## Record set
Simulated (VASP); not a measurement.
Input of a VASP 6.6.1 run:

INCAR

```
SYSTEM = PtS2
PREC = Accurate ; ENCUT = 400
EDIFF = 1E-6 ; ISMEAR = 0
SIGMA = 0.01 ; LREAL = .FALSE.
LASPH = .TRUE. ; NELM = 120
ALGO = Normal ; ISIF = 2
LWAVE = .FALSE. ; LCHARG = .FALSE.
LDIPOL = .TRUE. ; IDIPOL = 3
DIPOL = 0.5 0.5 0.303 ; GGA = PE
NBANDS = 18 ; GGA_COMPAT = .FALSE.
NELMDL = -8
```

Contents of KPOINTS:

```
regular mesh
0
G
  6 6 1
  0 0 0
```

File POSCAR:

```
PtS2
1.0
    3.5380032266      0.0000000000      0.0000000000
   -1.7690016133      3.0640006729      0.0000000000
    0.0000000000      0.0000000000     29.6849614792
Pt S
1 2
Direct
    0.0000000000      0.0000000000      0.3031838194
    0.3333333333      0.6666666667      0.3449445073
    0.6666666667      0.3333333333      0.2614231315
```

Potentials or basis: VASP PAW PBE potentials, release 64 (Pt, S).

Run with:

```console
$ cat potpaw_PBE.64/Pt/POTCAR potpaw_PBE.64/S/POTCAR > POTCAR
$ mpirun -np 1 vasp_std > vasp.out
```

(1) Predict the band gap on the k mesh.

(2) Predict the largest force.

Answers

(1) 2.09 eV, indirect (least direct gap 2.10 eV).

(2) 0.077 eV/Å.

## Work order
With no line skipped, copy the entries exactly as written.

## Written response
Simulated (VASP); not a measurement.
Input of a VASP 6.6.1 run:

INCAR

```
SYSTEM = PtS2
PREC = Accurate ; ENCUT = 400
EDIFF = 1E-6 ; ISMEAR = 0
SIGMA = 0.01 ; LREAL = .FALSE.
LASPH = .TRUE. ; NELM = 120
ALGO = Normal ; ISIF = 2
LWAVE = .FALSE. ; LCHARG = .FALSE.
LDIPOL = .TRUE. ; IDIPOL = 3
DIPOL = 0.5 0.5 0.303 ; GGA = PE
NBANDS = 18 ; GGA_COMPAT = .FALSE.
NELMDL = -8
```

Contents of KPOINTS:

```
regular mesh
0
G
  6 6 1
  0 0 0
```

File POSCAR:

```
PtS2
1.0
    3.5380032266      0.0000000000      0.0000000000
   -1.7690016133      3.0640006729      0.0000000000
    0.0000000000      0.0000000000     29.6849614792
Pt S
1 2
Direct
    0.0000000000      0.0000000000      0.3031838194
    0.3333333333      0.6666666667      0.3449445073
    0.6666666667      0.3333333333      0.2614231315
```

Potentials or basis: VASP PAW PBE potentials, release 64 (Pt, S).

Run with:

```console
$ cat potpaw_PBE.64/Pt/POTCAR potpaw_PBE.64/S/POTCAR > POTCAR
$ mpirun -np 1 vasp_std > vasp.out
```

(1) Predict the band gap on the k mesh.

(2) Predict the largest force.

Answers

(1) 2.09 eV, indirect (least direct gap 2.10 eV).

(2) 0.077 eV/Å.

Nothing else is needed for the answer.